* [WORK INSTRUCTION] Using the listing below, set down exactly the lines starting at the line that contains "change (K) |" and ending at the line that contains "MPa | +0.3 |", both included, and no others.

* [EXTRACTED DATA]
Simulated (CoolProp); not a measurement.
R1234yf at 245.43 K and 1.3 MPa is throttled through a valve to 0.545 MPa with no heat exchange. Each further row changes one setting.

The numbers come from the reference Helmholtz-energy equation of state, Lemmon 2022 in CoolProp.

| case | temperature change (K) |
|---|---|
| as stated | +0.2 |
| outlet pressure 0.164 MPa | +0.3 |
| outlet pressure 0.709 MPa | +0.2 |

* [WRITTEN SOLUTION]
| case | temperature change (K) |
|---|---|
| as stated | +0.2 |
| outlet pressure 0.164 MPa | +0.3 |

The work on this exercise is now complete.